━━━━

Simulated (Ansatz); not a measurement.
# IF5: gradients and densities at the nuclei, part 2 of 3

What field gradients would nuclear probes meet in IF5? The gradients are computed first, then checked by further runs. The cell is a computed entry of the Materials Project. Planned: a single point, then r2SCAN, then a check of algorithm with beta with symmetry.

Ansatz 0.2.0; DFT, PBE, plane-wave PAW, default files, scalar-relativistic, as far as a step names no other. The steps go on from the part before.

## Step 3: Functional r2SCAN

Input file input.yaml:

━━━━

## Work task
Your output should be an exact copy of the lines from the top of the listing above to the line with "## Step 3: Functional r2SCAN", both ends included.

## Solution
Simulated (Ansatz); not a measurement.
# IF5: gradients and densities at the nuclei, part 2 of 3

What field gradients would nuclear probes meet in IF5? The gradients are computed first, then checked by further runs. The cell is a computed entry of the Materials Project. Planned: a single point, then r2SCAN, then a check of algorithm with beta with symmetry.

Ansatz 0.2.0; DFT, PBE, plane-wave PAW, default files, scalar-relativistic, as far as a step names no other. The steps go on from the part before.

## Step 3: Functional r2SCAN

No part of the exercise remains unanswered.